--*--

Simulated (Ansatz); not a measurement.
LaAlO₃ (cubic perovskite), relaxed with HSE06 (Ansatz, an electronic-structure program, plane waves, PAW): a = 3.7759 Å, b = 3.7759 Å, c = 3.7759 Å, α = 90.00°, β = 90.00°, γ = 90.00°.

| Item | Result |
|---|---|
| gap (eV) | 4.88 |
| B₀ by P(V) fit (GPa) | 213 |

--*--

Copy out the data shown above without altering anything.

Simulated (Ansatz); not a measurement.
LaAlO₃ (cubic perovskite), relaxed with HSE06 (Ansatz, an electronic-structure program, plane waves, PAW): a = 3.7759 Å, b = 3.7759 Å, c = 3.7759 Å, α = 90.00°, β = 90.00°, γ = 90.00°.

| Item | Result |
|---|---|
| gap (eV) | 4.88 |
| B₀ by P(V) fit (GPa) | 213 |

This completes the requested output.